Assignment → The lines to be extracted run from the start of the listing through the line containing "# I2Nd4Ni4, r2SCAN: a"; copy them exactly and nothing else.

Supplied information →
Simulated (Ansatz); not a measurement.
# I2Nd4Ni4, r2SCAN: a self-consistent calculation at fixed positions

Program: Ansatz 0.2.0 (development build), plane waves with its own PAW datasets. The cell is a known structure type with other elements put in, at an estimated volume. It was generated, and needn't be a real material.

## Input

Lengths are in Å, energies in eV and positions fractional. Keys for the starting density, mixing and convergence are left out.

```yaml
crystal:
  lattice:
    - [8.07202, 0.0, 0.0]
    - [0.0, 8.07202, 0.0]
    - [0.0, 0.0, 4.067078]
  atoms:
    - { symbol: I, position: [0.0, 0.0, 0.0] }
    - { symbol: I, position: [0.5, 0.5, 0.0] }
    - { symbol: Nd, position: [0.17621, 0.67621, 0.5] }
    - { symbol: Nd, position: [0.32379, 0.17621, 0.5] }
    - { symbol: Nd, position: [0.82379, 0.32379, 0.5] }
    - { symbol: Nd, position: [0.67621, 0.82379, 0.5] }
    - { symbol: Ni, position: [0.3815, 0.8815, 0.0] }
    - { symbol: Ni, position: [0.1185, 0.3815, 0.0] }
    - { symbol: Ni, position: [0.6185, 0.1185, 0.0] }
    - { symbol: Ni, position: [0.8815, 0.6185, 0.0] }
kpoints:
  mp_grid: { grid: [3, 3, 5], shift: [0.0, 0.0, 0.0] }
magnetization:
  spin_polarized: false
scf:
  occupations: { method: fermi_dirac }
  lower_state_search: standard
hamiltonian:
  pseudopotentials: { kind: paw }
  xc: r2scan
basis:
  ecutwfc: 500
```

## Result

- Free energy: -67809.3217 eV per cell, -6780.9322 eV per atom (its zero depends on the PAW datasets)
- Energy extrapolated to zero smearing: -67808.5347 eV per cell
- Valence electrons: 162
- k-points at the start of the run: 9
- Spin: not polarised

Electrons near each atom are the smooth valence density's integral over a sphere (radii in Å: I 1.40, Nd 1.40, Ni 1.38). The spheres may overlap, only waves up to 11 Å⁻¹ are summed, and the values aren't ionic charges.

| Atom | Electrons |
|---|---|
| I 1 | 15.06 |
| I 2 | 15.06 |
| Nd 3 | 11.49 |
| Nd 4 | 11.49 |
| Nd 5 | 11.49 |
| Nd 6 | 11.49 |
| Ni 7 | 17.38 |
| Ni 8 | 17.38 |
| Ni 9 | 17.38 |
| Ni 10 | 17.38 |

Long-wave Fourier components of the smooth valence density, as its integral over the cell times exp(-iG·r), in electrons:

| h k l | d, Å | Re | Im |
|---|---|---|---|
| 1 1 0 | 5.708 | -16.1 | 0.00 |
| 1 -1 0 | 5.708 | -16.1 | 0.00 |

Your response →
Simulated (Ansatz); not a measurement.
# I2Nd4Ni4, r2SCAN: a self-consistent calculation at fixed positions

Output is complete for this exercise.